§ BRIEF
For the records below, output each line exactly as it appears, from the first through the line with "- k mesh: 9 × 9 × 9".

-------- STUDY MATERIAL

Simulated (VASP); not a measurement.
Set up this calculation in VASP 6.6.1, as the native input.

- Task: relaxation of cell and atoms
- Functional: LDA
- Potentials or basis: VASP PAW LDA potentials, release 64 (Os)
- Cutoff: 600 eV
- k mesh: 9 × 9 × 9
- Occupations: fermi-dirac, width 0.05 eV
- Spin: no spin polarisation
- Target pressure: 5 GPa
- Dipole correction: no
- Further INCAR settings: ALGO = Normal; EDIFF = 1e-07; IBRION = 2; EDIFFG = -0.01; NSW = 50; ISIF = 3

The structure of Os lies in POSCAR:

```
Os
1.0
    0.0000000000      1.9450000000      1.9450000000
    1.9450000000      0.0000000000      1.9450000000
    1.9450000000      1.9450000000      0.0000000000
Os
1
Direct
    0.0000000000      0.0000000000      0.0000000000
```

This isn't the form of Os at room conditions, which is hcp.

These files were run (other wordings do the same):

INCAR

----------------

§ TASK RESPONSE
Simulated (VASP); not a measurement.
Set up this calculation in VASP 6.6.1, as the native input.

- Task: relaxation of cell and atoms
- Functional: LDA
- Potentials or basis: VASP PAW LDA potentials, release 64 (Os)
- Cutoff: 600 eV
- k mesh: 9 × 9 × 9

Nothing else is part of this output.